Please write out the listing below again in its exact form.

Data under study START

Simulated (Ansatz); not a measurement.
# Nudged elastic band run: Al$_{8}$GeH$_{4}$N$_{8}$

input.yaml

Data under study END

__Task response__.
Simulated (Ansatz); not a measurement.
# Nudged elastic band run: Al$_{8}$GeH$_{4}$N$_{8}$

input.yaml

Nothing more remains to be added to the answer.